WORK TASK
With nothing left out, give the data back exactly.

EXCERPTED RECORDS
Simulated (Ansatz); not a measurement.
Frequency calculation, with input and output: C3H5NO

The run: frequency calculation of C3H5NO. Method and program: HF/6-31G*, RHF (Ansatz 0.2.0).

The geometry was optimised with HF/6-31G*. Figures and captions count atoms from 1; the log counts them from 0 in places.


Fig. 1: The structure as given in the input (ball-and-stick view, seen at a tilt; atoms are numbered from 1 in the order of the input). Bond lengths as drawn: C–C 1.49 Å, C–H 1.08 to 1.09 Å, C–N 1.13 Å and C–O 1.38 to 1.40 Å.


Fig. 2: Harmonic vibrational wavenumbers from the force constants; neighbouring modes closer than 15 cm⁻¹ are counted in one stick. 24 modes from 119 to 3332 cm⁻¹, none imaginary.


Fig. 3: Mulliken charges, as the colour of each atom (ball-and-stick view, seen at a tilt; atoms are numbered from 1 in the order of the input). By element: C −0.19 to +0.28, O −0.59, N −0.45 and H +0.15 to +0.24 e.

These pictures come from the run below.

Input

WRITTEN ANSWER
Simulated (Ansatz); not a measurement.
Frequency calculation, with input and output: C3H5NO

The run: frequency calculation of C3H5NO. Method and program: HF/6-31G*, RHF (Ansatz 0.2.0).

The geometry was optimised with HF/6-31G*. Figures and captions count atoms from 1; the log counts them from 0 in places.


Fig. 1: The structure as given in the input (ball-and-stick view, seen at a tilt; atoms are numbered from 1 in the order of the input). Bond lengths as drawn: C–C 1.49 Å, C–H 1.08 to 1.09 Å, C–N 1.13 Å and C–O 1.38 to 1.40 Å.


Fig. 2: Harmonic vibrational wavenumbers from the force constants; neighbouring modes closer than 15 cm⁻¹ are counted in one stick. 24 modes from 119 to 3332 cm⁻¹, none imaginary.


Fig. 3: Mulliken charges, as the colour of each atom (ball-and-stick view, seen at a tilt; atoms are numbered from 1 in the order of the input). By element: C −0.19 to +0.28, O −0.59, N −0.45 and H +0.15 to +0.24 e.

These pictures come from the run below.

Input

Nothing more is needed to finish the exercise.